Retype, exactly as they appear below, the lines between the line holding "Notes on the" and the line holding "-0.01 GPa | 30.16 Å³ |", both ends included.

*****

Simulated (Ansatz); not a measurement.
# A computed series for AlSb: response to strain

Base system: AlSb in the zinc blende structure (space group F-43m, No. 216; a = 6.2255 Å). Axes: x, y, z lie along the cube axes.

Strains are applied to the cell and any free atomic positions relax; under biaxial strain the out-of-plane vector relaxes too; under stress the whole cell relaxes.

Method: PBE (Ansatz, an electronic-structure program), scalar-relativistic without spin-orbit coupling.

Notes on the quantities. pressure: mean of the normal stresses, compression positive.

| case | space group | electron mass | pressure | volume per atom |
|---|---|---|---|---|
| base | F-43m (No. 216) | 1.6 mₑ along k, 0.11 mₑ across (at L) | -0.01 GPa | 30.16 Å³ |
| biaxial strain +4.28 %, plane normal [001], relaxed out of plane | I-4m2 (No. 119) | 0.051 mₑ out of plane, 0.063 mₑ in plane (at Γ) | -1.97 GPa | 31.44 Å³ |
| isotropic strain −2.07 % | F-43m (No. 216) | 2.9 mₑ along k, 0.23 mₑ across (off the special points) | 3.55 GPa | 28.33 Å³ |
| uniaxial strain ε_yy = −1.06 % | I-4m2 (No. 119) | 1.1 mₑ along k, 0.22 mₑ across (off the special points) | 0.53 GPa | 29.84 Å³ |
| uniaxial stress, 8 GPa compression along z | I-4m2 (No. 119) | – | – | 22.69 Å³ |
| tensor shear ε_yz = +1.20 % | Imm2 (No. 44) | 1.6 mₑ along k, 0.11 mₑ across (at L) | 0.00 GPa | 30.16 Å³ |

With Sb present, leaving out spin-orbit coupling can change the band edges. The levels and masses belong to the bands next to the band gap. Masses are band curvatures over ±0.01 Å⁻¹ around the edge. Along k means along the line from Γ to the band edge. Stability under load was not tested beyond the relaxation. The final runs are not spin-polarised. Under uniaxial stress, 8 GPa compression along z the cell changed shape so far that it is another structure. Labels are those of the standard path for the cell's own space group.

*****

## Response
Notes on the quantities. pressure: mean of the normal stresses, compression positive.

| case | space group | electron mass | pressure | volume per atom |
|---|---|---|---|---|
| base | F-43m (No. 216) | 1.6 mₑ along k, 0.11 mₑ across (at L) | -0.01 GPa | 30.16 Å³ |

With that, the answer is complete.